------------------------------------------------------------
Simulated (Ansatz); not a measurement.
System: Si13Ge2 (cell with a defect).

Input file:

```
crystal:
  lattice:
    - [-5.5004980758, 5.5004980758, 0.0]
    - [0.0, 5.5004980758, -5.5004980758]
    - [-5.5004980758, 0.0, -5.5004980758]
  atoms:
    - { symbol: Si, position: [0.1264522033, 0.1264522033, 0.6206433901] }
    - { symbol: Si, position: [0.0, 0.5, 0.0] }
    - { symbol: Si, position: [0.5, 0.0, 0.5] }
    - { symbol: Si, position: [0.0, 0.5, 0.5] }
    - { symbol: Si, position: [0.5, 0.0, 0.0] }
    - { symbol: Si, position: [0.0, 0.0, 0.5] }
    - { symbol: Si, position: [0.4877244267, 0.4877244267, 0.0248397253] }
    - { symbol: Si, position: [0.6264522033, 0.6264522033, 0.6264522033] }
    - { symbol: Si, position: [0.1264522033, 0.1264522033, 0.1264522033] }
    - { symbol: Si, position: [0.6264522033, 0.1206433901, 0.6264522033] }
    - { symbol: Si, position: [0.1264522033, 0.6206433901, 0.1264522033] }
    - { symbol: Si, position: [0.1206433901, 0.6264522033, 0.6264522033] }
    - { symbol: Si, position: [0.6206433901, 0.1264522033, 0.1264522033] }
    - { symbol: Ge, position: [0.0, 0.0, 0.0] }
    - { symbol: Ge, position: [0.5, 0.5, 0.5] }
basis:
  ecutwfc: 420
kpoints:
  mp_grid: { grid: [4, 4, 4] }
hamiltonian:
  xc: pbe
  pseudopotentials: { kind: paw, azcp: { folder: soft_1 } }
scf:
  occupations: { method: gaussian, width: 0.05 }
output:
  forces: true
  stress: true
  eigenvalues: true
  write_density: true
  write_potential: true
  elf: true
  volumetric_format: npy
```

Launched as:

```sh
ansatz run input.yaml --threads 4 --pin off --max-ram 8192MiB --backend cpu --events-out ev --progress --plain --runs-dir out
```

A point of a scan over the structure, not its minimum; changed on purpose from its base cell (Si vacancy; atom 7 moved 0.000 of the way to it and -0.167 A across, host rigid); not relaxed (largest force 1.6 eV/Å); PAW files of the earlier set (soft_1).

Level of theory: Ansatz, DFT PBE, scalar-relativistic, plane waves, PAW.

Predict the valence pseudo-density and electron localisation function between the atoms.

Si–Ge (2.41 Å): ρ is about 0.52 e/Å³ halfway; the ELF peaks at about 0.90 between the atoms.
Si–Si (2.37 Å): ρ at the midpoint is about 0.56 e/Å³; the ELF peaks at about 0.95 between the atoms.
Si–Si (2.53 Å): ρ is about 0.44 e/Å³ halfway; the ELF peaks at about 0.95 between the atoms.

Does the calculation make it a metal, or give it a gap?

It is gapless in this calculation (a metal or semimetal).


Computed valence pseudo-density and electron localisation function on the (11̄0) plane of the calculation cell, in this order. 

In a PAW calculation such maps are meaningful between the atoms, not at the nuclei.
------------------------------------------------------------

- _WORK REQUEST_
The answer must hold only the lines from the first line of the data through the line bearing "Level of theory: Ansatz, DFT", returned exactly.

- _EXERCISE RESULT_
Simulated (Ansatz); not a measurement.
System: Si13Ge2 (cell with a defect).

Input file:

```
crystal:
  lattice:
    - [-5.5004980758, 5.5004980758, 0.0]
    - [0.0, 5.5004980758, -5.5004980758]
    - [-5.5004980758, 0.0, -5.5004980758]
  atoms:
    - { symbol: Si, position: [0.1264522033, 0.1264522033, 0.6206433901] }
    - { symbol: Si, position: [0.0, 0.5, 0.0] }
    - { symbol: Si, position: [0.5, 0.0, 0.5] }
    - { symbol: Si, position: [0.0, 0.5, 0.5] }
    - { symbol: Si, position: [0.5, 0.0, 0.0] }
    - { symbol: Si, position: [0.0, 0.0, 0.5] }
    - { symbol: Si, position: [0.4877244267, 0.4877244267, 0.0248397253] }
    - { symbol: Si, position: [0.6264522033, 0.6264522033, 0.6264522033] }
    - { symbol: Si, position: [0.1264522033, 0.1264522033, 0.1264522033] }
    - { symbol: Si, position: [0.6264522033, 0.1206433901, 0.6264522033] }
    - { symbol: Si, position: [0.1264522033, 0.6206433901, 0.1264522033] }
    - { symbol: Si, position: [0.1206433901, 0.6264522033, 0.6264522033] }
    - { symbol: Si, position: [0.6206433901, 0.1264522033, 0.1264522033] }
    - { symbol: Ge, position: [0.0, 0.0, 0.0] }
    - { symbol: Ge, position: [0.5, 0.5, 0.5] }
basis:
  ecutwfc: 420
kpoints:
  mp_grid: { grid: [4, 4, 4] }
hamiltonian:
  xc: pbe
  pseudopotentials: { kind: paw, azcp: { folder: soft_1 } }
scf:
  occupations: { method: gaussian, width: 0.05 }
output:
  forces: true
  stress: true
  eigenvalues: true
  write_density: true
  write_potential: true
  elf: true
  volumetric_format: npy
```

Launched as:

```sh
ansatz run input.yaml --threads 4 --pin off --max-ram 8192MiB --backend cpu --events-out ev --progress --plain --runs-dir out
```

A point of a scan over the structure, not its minimum; changed on purpose from its base cell (Si vacancy; atom 7 moved 0.000 of the way to it and -0.167 A across, host rigid); not relaxed (largest force 1.6 eV/Å); PAW files of the earlier set (soft_1).

Level of theory: Ansatz, DFT PBE, scalar-relativistic, plane waves, PAW.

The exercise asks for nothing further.